**DATA LISTING**
-*-

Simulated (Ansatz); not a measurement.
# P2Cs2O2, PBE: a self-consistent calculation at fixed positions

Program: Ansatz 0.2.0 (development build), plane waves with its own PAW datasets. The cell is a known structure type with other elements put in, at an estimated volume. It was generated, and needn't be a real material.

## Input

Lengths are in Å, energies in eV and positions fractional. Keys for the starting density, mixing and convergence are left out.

-*-

**ASSIGNMENT**
Retype every record without alteration.

**ANSWER BOX**
Simulated (Ansatz); not a measurement.
# P2Cs2O2, PBE: a self-consistent calculation at fixed positions

Program: Ansatz 0.2.0 (development build), plane waves with its own PAW datasets. The cell is a known structure type with other elements put in, at an estimated volume. It was generated, and needn't be a real material.

## Input

Lengths are in Å, energies in eV and positions fractional. Keys for the starting density, mixing and convergence are left out.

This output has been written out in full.